REQUIRED ACTION →
Your task is to copy every entry exactly.

─── RECORDED DATA

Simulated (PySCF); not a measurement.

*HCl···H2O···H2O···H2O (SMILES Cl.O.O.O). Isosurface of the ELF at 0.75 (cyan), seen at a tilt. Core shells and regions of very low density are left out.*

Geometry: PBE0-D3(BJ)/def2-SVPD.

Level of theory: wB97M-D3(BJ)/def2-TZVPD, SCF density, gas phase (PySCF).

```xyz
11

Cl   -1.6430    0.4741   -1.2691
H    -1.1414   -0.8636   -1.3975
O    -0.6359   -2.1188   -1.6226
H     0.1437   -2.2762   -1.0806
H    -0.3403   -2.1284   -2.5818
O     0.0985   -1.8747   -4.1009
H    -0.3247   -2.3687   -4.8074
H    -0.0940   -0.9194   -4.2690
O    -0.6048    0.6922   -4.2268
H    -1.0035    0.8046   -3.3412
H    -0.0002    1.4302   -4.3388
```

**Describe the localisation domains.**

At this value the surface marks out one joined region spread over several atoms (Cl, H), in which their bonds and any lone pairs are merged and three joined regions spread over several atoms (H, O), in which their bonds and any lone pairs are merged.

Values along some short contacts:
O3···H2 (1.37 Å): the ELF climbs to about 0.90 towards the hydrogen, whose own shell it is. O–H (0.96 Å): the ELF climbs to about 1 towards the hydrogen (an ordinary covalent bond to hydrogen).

──────

REPLY →
Simulated (PySCF); not a measurement.

*HCl···H2O···H2O···H2O (SMILES Cl.O.O.O). Isosurface of the ELF at 0.75 (cyan), seen at a tilt. Core shells and regions of very low density are left out.*

Geometry: PBE0-D3(BJ)/def2-SVPD.

Level of theory: wB97M-D3(BJ)/def2-TZVPD, SCF density, gas phase (PySCF).

```xyz
11

Cl   -1.6430    0.4741   -1.2691
H    -1.1414   -0.8636   -1.3975
O    -0.6359   -2.1188   -1.6226
H     0.1437   -2.2762   -1.0806
H    -0.3403   -2.1284   -2.5818
O     0.0985   -1.8747   -4.1009
H    -0.3247   -2.3687   -4.8074
H    -0.0940   -0.9194   -4.2690
O    -0.6048    0.6922   -4.2268
H    -1.0035    0.8046   -3.3412
H    -0.0002    1.4302   -4.3388
```

**Describe the localisation domains.**

At this value the surface marks out one joined region spread over several atoms (Cl, H), in which their bonds and any lone pairs are merged and three joined regions spread over several atoms (H, O), in which their bonds and any lone pairs are merged.

Values along some short contacts:
O3···H2 (1.37 Å): the ELF climbs to about 0.90 towards the hydrogen, whose own shell it is. O–H (0.96 Å): the ELF climbs to about 1 towards the hydrogen (an ordinary covalent bond to hydrogen).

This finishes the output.